**Supplied entries**
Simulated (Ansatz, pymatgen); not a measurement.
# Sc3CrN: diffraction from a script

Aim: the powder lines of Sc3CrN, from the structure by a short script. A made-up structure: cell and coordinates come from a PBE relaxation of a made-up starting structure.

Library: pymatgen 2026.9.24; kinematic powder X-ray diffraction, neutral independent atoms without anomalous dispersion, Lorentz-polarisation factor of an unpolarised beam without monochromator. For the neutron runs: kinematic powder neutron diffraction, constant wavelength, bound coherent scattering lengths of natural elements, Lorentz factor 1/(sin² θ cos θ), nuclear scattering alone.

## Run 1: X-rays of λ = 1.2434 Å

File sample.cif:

**Action item**
Every entry above should be transcribed exactly as it appears.

**Written answer**
Simulated (Ansatz, pymatgen); not a measurement.
# Sc3CrN: diffraction from a script

Aim: the powder lines of Sc3CrN, from the structure by a short script. A made-up structure: cell and coordinates come from a PBE relaxation of a made-up starting structure.

Library: pymatgen 2026.9.24; kinematic powder X-ray diffraction, neutral independent atoms without anomalous dispersion, Lorentz-polarisation factor of an unpolarised beam without monochromator. For the neutron runs: kinematic powder neutron diffraction, constant wavelength, bound coherent scattering lengths of natural elements, Lorentz factor 1/(sin² θ cos θ), nuclear scattering alone.

## Run 1: X-rays of λ = 1.2434 Å

File sample.cif:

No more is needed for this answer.